● Required action: For this task, retype the records below exactly.

● Supplied entries:
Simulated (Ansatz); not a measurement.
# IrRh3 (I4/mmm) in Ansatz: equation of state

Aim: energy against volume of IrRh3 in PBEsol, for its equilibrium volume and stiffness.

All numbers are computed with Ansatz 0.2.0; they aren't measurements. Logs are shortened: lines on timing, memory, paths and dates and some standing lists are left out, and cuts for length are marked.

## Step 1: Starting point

● Response box:
Simulated (Ansatz); not a measurement.
# IrRh3 (I4/mmm) in Ansatz: equation of state

Aim: energy against volume of IrRh3 in PBEsol, for its equilibrium volume and stiffness.

All numbers are computed with Ansatz 0.2.0; they aren't measurements. Logs are shortened: lines on timing, memory, paths and dates and some standing lists are left out, and cuts for length are marked.

## Step 1: Starting point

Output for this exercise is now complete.